Set down each line from the start of the material exactly, please, up to and including the one that contains "All moments start".

--- Dataset content Enclosed Below ---

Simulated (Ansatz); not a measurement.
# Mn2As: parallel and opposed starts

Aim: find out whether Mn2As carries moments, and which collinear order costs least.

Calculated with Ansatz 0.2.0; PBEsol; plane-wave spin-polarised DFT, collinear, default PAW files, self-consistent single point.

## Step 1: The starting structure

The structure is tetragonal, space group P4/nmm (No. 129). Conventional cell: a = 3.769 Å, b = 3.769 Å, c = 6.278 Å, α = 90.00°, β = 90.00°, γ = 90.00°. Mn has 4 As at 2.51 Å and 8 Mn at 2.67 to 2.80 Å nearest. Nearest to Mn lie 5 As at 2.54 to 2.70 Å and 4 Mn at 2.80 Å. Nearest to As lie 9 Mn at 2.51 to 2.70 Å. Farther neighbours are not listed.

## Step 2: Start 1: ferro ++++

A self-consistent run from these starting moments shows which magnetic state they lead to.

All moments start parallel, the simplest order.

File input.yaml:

--- End of Enclosed Dataset content ---

Your response:
Simulated (Ansatz); not a measurement.
# Mn2As: parallel and opposed starts

Aim: find out whether Mn2As carries moments, and which collinear order costs least.

Calculated with Ansatz 0.2.0; PBEsol; plane-wave spin-polarised DFT, collinear, default PAW files, self-consistent single point.

## Step 1: The starting structure

The structure is tetragonal, space group P4/nmm (No. 129). Conventional cell: a = 3.769 Å, b = 3.769 Å, c = 6.278 Å, α = 90.00°, β = 90.00°, γ = 90.00°. Mn has 4 As at 2.51 Å and 8 Mn at 2.67 to 2.80 Å nearest. Nearest to Mn lie 5 As at 2.54 to 2.70 Å and 4 Mn at 2.80 Å. Nearest to As lie 9 Mn at 2.51 to 2.70 Å. Farther neighbours are not listed.

## Step 2: Start 1: ferro ++++

A self-consistent run from these starting moments shows which magnetic state they lead to.

All moments start parallel, the simplest order.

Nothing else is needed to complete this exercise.